--

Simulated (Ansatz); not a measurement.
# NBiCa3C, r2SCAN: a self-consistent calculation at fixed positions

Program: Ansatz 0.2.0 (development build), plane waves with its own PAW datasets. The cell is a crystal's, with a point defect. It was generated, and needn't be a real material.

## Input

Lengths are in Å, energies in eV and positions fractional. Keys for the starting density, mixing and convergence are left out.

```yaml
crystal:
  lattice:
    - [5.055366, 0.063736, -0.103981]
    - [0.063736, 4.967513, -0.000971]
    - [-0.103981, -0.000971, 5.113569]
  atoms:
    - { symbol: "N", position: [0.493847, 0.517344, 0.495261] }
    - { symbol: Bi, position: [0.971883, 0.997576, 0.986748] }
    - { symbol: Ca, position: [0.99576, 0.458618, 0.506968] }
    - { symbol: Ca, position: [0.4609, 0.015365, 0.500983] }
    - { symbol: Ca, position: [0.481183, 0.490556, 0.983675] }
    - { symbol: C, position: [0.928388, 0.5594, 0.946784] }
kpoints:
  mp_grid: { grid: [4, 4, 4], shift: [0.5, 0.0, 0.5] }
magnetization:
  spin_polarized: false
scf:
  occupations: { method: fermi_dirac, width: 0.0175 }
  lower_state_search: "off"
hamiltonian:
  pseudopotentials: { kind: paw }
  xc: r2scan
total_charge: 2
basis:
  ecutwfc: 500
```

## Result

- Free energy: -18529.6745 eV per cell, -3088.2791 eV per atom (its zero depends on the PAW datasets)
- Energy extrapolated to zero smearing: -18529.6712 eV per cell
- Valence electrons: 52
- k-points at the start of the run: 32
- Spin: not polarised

--

--- Work request ---
Your task is to transcribe, with no changes, only the lines of the listing above that lie between the line holding "- Valence electrons: 52" and the line holding "- k-points at the start of the run: 32", inclusive.

--- Exercise result ---
- Valence electrons: 52
- k-points at the start of the run: 32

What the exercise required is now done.